— Dataset extract —
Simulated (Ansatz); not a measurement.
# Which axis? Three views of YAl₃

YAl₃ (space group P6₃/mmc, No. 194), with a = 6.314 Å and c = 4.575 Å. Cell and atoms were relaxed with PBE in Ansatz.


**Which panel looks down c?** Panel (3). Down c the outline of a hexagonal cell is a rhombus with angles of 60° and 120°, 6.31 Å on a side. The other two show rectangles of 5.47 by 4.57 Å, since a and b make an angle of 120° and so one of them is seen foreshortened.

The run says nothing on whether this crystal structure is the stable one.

— Activity —
Every record needs to be written out again, exactly as it was given.

— Exercise result —
Simulated (Ansatz); not a measurement.
# Which axis? Three views of YAl₃

YAl₃ (space group P6₃/mmc, No. 194), with a = 6.314 Å and c = 4.575 Å. Cell and atoms were relaxed with PBE in Ansatz.


**Which panel looks down c?** Panel (3). Down c the outline of a hexagonal cell is a rhombus with angles of 60° and 120°, 6.31 Å on a side. The other two show rectangles of 5.47 by 4.57 Å, since a and b make an angle of 120° and so one of them is seen foreshortened.

The run says nothing on whether this crystal structure is the stable one.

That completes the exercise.